Task item
With the line that contains "Answer: B (0.0), C (8.5), A (19.1)." as the final line, return every line from the start of the data below exactly.

Study material
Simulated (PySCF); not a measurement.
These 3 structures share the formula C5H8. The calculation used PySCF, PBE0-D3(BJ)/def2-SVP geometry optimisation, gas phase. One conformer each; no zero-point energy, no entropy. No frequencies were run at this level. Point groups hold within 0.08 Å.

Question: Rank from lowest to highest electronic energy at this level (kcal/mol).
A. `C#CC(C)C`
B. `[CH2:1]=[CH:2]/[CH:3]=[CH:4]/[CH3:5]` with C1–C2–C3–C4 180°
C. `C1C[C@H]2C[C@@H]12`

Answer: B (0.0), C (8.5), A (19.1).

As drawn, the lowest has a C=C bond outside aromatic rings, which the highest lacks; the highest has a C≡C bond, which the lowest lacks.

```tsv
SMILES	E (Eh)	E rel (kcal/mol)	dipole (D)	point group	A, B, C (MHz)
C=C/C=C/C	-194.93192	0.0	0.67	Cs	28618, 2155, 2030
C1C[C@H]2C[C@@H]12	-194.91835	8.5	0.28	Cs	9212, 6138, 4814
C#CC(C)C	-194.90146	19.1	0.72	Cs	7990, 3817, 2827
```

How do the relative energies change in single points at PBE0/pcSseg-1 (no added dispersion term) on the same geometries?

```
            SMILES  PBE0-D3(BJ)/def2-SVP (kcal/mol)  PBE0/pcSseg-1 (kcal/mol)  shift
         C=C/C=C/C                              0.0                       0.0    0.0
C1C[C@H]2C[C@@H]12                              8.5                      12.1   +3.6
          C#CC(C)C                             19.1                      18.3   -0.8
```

Result
Simulated (PySCF); not a measurement.
These 3 structures share the formula C5H8. The calculation used PySCF, PBE0-D3(BJ)/def2-SVP geometry optimisation, gas phase. One conformer each; no zero-point energy, no entropy. No frequencies were run at this level. Point groups hold within 0.08 Å.

Question: Rank from lowest to highest electronic energy at this level (kcal/mol).
A. `C#CC(C)C`
B. `[CH2:1]=[CH:2]/[CH:3]=[CH:4]/[CH3:5]` with C1–C2–C3–C4 180°
C. `C1C[C@H]2C[C@@H]12`

Answer: B (0.0), C (8.5), A (19.1).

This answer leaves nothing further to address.